══════════
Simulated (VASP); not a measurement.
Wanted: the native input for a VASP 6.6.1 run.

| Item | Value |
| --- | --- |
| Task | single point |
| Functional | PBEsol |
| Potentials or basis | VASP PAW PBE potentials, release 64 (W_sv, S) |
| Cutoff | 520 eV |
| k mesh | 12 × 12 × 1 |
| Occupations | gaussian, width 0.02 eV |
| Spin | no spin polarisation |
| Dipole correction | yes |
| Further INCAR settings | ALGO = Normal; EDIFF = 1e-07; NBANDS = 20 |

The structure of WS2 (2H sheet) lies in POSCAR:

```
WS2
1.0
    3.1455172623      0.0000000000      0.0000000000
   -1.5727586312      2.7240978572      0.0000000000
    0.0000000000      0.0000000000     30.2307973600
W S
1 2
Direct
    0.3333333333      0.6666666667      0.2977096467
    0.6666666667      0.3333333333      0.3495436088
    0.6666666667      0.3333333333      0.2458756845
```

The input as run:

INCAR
══════════

__Assignment__
Write the material out once more, exactly.

__Response__
Simulated (VASP); not a measurement.
Wanted: the native input for a VASP 6.6.1 run.

| Item | Value |
| --- | --- |
| Task | single point |
| Functional | PBEsol |
| Potentials or basis | VASP PAW PBE potentials, release 64 (W_sv, S) |
| Cutoff | 520 eV |
| k mesh | 12 × 12 × 1 |
| Occupations | gaussian, width 0.02 eV |
| Spin | no spin polarisation |
| Dipole correction | yes |
| Further INCAR settings | ALGO = Normal; EDIFF = 1e-07; NBANDS = 20 |

The structure of WS2 (2H sheet) lies in POSCAR:

```
WS2
1.0
    3.1455172623      0.0000000000      0.0000000000
   -1.5727586312      2.7240978572      0.0000000000
    0.0000000000      0.0000000000     30.2307973600
W S
1 2
Direct
    0.3333333333      0.6666666667      0.2977096467
    0.6666666667      0.3333333333      0.3495436088
    0.6666666667      0.3333333333      0.2458756845
```

The input as run:

INCAR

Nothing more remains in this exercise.